For the records that follow, please set down exactly the lines between the one holding "Candidates: WSe2 (2H" and the one holding "Question: Order them", inclusive, and only those.

Extracted data:

• • • • •

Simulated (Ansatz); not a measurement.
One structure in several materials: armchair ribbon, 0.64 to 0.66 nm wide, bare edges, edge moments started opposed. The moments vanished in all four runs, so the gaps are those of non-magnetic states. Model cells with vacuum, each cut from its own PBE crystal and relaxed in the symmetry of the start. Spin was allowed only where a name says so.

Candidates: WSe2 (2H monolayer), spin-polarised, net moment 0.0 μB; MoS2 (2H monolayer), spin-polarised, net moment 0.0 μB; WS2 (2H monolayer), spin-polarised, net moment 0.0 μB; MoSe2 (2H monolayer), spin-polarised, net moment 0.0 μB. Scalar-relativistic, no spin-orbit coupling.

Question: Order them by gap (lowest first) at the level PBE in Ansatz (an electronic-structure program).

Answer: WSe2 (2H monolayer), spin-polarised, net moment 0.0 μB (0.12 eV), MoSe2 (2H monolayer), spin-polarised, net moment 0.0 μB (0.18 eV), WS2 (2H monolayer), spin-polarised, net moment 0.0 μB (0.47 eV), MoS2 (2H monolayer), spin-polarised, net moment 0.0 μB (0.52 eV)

• • • • •

Task response:
Candidates: WSe2 (2H monolayer), spin-polarised, net moment 0.0 μB; MoS2 (2H monolayer), spin-polarised, net moment 0.0 μB; WS2 (2H monolayer), spin-polarised, net moment 0.0 μB; MoSe2 (2H monolayer), spin-polarised, net moment 0.0 μB. Scalar-relativistic, no spin-orbit coupling.

Question: Order them by gap (lowest first) at the level PBE in Ansatz (an electronic-structure program).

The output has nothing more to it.